-- Source material follows --

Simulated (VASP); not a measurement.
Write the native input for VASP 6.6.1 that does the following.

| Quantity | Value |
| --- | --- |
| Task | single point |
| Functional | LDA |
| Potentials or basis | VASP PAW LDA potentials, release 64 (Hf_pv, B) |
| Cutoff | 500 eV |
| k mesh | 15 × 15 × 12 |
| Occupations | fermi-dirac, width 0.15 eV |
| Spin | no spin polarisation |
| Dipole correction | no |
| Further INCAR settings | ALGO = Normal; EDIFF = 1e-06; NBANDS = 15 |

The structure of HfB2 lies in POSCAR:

-- Source material concluded --

### Brief
Write all the data out again, exactly.

### Answer space
Simulated (VASP); not a measurement.
Write the native input for VASP 6.6.1 that does the following.

| Quantity | Value |
| --- | --- |
| Task | single point |
| Functional | LDA |
| Potentials or basis | VASP PAW LDA potentials, release 64 (Hf_pv, B) |
| Cutoff | 500 eV |
| k mesh | 15 × 15 × 12 |
| Occupations | fermi-dirac, width 0.15 eV |
| Spin | no spin polarisation |
| Dipole correction | no |
| Further INCAR settings | ALGO = Normal; EDIFF = 1e-06; NBANDS = 15 |

The structure of HfB2 lies in POSCAR:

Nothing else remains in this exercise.